● **Information shown**
* * * * * * * * *

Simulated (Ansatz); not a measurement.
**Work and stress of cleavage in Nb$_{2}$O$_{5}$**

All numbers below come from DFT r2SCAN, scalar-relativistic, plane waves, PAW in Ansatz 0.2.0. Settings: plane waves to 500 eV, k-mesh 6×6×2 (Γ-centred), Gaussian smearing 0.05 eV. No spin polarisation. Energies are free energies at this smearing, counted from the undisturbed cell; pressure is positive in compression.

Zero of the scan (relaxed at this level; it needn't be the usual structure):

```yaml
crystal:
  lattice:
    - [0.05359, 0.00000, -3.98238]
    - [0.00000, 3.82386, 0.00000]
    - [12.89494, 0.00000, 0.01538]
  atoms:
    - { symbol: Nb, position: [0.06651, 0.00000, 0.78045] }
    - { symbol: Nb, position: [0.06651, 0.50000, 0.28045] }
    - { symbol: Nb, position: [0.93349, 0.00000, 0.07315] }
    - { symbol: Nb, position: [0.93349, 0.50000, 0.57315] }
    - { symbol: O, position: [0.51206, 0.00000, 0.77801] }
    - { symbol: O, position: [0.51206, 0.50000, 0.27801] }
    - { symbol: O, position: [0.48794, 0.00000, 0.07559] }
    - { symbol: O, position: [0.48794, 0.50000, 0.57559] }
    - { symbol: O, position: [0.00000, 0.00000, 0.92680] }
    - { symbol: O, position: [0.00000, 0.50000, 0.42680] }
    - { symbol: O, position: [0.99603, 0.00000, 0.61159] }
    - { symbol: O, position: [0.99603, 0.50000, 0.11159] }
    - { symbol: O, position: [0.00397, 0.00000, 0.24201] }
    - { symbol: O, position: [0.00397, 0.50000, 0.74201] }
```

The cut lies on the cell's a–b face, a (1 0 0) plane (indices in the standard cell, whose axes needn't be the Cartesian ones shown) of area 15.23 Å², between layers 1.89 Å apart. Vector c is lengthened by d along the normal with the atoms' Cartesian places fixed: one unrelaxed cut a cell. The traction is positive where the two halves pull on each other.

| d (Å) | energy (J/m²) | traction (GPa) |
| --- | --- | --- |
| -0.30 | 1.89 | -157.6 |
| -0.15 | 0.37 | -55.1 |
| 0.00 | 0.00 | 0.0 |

* * * * * * * * *

Give an exact copy of the lines above, from the top of the records to the line that contains "0.37 | -55.1 |", taking in both ends.

Simulated (Ansatz); not a measurement.
**Work and stress of cleavage in Nb$_{2}$O$_{5}$**

All numbers below come from DFT r2SCAN, scalar-relativistic, plane waves, PAW in Ansatz 0.2.0. Settings: plane waves to 500 eV, k-mesh 6×6×2 (Γ-centred), Gaussian smearing 0.05 eV. No spin polarisation. Energies are free energies at this smearing, counted from the undisturbed cell; pressure is positive in compression.

Zero of the scan (relaxed at this level; it needn't be the usual structure):

```yaml
crystal:
  lattice:
    - [0.05359, 0.00000, -3.98238]
    - [0.00000, 3.82386, 0.00000]
    - [12.89494, 0.00000, 0.01538]
  atoms:
    - { symbol: Nb, position: [0.06651, 0.00000, 0.78045] }
    - { symbol: Nb, position: [0.06651, 0.50000, 0.28045] }
    - { symbol: Nb, position: [0.93349, 0.00000, 0.07315] }
    - { symbol: Nb, position: [0.93349, 0.50000, 0.57315] }
    - { symbol: O, position: [0.51206, 0.00000, 0.77801] }
    - { symbol: O, position: [0.51206, 0.50000, 0.27801] }
    - { symbol: O, position: [0.48794, 0.00000, 0.07559] }
    - { symbol: O, position: [0.48794, 0.50000, 0.57559] }
    - { symbol: O, position: [0.00000, 0.00000, 0.92680] }
    - { symbol: O, position: [0.00000, 0.50000, 0.42680] }
    - { symbol: O, position: [0.99603, 0.00000, 0.61159] }
    - { symbol: O, position: [0.99603, 0.50000, 0.11159] }
    - { symbol: O, position: [0.00397, 0.00000, 0.24201] }
    - { symbol: O, position: [0.00397, 0.50000, 0.74201] }
```

The cut lies on the cell's a–b face, a (1 0 0) plane (indices in the standard cell, whose axes needn't be the Cartesian ones shown) of area 15.23 Å², between layers 1.89 Å apart. Vector c is lengthened by d along the normal with the atoms' Cartesian places fixed: one unrelaxed cut a cell. The traction is positive where the two halves pull on each other.

| d (Å) | energy (J/m²) | traction (GPa) |
| --- | --- | --- |
| -0.30 | 1.89 | -157.6 |
| -0.15 | 0.37 | -55.1 |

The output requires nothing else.